*** Records shown Section Begins ***

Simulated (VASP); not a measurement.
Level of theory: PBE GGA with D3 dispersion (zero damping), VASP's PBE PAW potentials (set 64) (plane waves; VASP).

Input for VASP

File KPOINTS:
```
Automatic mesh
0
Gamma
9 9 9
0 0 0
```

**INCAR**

*** Records shown Section Ends ***

● Exercise: All records are to be retyped precisely.

● Exercise answer:
Simulated (VASP); not a measurement.
Level of theory: PBE GGA with D3 dispersion (zero damping), VASP's PBE PAW potentials (set 64) (plane waves; VASP).

Input for VASP

File KPOINTS:
```
Automatic mesh
0
Gamma
9 9 9
0 0 0
```

**INCAR**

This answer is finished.